ACTIVITY - Treat the line containing "Ansatz 0.2.0; plane-wave" as the last one, and return every line exactly from the first line of the material below up to it.

-----

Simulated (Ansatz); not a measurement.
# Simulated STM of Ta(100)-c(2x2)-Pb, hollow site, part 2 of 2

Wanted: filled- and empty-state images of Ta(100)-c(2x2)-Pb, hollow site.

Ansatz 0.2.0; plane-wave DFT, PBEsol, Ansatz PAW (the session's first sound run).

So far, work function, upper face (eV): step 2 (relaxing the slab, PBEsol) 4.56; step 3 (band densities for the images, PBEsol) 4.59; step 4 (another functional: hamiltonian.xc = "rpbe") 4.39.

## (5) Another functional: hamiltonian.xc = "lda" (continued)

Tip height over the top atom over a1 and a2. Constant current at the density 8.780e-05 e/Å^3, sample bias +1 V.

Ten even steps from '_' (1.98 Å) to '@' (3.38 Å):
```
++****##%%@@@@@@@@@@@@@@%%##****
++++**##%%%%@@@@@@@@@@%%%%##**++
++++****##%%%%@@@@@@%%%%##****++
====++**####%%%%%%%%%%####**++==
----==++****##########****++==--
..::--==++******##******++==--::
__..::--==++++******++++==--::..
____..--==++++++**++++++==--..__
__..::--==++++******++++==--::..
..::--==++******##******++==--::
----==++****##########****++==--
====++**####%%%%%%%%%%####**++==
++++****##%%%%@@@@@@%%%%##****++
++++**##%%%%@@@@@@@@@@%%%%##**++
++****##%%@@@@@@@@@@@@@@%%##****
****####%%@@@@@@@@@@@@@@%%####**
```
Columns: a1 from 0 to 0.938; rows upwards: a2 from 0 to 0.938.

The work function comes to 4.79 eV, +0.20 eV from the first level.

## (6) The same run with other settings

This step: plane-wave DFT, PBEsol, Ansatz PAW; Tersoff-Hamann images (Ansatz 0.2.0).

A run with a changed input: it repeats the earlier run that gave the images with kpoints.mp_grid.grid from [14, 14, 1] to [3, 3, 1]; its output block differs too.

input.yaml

-----

EXERCISE RESULT -
Simulated (Ansatz); not a measurement.
# Simulated STM of Ta(100)-c(2x2)-Pb, hollow site, part 2 of 2

Wanted: filled- and empty-state images of Ta(100)-c(2x2)-Pb, hollow site.

Ansatz 0.2.0; plane-wave DFT, PBEsol, Ansatz PAW (the session's first sound run).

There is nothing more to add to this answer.